▶ **Work item**
Two lines mark the range in the entries below: the one holding "We consider tetradymite" and the one holding "-18.45 | 0.814 |". Set down those two and all lines between them, exactly.

▶ **Provided information**
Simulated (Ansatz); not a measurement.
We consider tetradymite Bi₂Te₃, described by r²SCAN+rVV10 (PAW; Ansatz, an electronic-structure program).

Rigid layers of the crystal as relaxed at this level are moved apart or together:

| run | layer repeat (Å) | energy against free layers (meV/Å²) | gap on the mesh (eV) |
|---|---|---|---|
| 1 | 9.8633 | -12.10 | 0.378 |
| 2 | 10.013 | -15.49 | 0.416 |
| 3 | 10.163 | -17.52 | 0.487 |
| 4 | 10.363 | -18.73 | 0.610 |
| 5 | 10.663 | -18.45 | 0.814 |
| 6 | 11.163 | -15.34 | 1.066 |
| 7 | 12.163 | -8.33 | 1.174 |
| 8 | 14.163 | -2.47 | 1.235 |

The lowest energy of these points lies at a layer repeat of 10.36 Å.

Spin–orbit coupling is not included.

▶ **Exercise result**
We consider tetradymite Bi₂Te₃, described by r²SCAN+rVV10 (PAW; Ansatz, an electronic-structure program).

Rigid layers of the crystal as relaxed at this level are moved apart or together:

| run | layer repeat (Å) | energy against free layers (meV/Å²) | gap on the mesh (eV) |
|---|---|---|---|
| 1 | 9.8633 | -12.10 | 0.378 |
| 2 | 10.013 | -15.49 | 0.416 |
| 3 | 10.163 | -17.52 | 0.487 |
| 4 | 10.363 | -18.73 | 0.610 |
| 5 | 10.663 | -18.45 | 0.814 |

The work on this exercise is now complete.